EXERCISE: The lines below starting at the line containing "and atoms |" and ending at the line containing "At the start: pressure" are to be repeated exactly, with both ends kept and nothing else added.

PROVIDED INFORMATION:
+ + + +

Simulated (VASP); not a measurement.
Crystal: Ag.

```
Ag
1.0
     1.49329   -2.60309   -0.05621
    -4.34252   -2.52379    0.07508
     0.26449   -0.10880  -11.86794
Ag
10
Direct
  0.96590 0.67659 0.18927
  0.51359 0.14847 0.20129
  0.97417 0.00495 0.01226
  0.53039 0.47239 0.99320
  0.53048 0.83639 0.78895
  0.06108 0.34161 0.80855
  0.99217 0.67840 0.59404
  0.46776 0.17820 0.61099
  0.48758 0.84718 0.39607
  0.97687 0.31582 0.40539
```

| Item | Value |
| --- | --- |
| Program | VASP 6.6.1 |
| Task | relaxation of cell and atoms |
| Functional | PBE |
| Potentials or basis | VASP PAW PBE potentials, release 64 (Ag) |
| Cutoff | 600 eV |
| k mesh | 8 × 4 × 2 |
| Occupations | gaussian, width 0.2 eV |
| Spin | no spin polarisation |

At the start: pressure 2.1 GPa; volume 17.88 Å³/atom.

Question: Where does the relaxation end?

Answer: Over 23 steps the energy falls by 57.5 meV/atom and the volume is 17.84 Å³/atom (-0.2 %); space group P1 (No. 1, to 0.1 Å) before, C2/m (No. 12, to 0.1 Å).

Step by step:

+ + + +

RESPONSE AREA:
| Task | relaxation of cell and atoms |
| Functional | PBE |
| Potentials or basis | VASP PAW PBE potentials, release 64 (Ag) |
| Cutoff | 600 eV |
| k mesh | 8 × 4 × 2 |
| Occupations | gaussian, width 0.2 eV |
| Spin | no spin polarisation |

At the start: pressure 2.1 GPa; volume 17.88 Å³/atom.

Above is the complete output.